§ **Brief**: Write out again the entries from the first line to the line that includes "coupling, no magnetisation", keeping both of those lines.

++++++++
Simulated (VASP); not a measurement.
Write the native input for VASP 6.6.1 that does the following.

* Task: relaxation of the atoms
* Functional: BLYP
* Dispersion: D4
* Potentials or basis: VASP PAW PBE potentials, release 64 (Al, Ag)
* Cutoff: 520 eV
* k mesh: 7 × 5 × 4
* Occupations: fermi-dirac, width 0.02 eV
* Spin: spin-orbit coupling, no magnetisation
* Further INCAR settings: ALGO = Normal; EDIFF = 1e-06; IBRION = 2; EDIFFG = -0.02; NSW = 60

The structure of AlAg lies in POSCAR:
++++++++

§ **Response**:
Simulated (VASP); not a measurement.
Write the native input for VASP 6.6.1 that does the following.

* Task: relaxation of the atoms
* Functional: BLYP
* Dispersion: D4
* Potentials or basis: VASP PAW PBE potentials, release 64 (Al, Ag)
* Cutoff: 520 eV
* k mesh: 7 × 5 × 4
* Occupations: fermi-dirac, width 0.02 eV
* Spin: spin-orbit coupling, no magnetisation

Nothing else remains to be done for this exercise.